=== Required action ===
Whatever the listing holds, output it without alteration.

-- -- --

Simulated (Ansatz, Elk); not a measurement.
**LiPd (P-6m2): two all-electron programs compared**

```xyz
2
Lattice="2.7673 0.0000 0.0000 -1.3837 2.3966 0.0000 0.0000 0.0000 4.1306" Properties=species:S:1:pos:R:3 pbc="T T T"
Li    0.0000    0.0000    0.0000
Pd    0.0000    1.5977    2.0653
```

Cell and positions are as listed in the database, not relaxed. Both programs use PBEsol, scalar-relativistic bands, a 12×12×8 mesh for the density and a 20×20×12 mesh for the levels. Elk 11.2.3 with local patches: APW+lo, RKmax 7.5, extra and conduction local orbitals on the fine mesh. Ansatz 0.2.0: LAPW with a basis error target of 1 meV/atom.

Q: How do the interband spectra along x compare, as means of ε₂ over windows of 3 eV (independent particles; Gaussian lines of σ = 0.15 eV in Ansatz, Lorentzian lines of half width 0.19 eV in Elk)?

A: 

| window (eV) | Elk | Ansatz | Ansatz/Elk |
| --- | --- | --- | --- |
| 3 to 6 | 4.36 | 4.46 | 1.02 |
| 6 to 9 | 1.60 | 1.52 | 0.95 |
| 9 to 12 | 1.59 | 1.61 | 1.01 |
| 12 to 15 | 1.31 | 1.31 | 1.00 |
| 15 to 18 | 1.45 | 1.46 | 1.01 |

-- -- --

=== Exercise result ===
Simulated (Ansatz, Elk); not a measurement.
**LiPd (P-6m2): two all-electron programs compared**

```xyz
2
Lattice="2.7673 0.0000 0.0000 -1.3837 2.3966 0.0000 0.0000 0.0000 4.1306" Properties=species:S:1:pos:R:3 pbc="T T T"
Li    0.0000    0.0000    0.0000
Pd    0.0000    1.5977    2.0653
```

Cell and positions are as listed in the database, not relaxed. Both programs use PBEsol, scalar-relativistic bands, a 12×12×8 mesh for the density and a 20×20×12 mesh for the levels. Elk 11.2.3 with local patches: APW+lo, RKmax 7.5, extra and conduction local orbitals on the fine mesh. Ansatz 0.2.0: LAPW with a basis error target of 1 meV/atom.

Q: How do the interband spectra along x compare, as means of ε₂ over windows of 3 eV (independent particles; Gaussian lines of σ = 0.15 eV in Ansatz, Lorentzian lines of half width 0.19 eV in Elk)?

A: 

| window (eV) | Elk | Ansatz | Ansatz/Elk |
| --- | --- | --- | --- |
| 3 to 6 | 4.36 | 4.46 | 1.02 |
| 6 to 9 | 1.60 | 1.52 | 0.95 |
| 9 to 12 | 1.59 | 1.61 | 1.01 |
| 12 to 15 | 1.31 | 1.31 | 1.00 |
| 15 to 18 | 1.45 | 1.46 | 1.01 |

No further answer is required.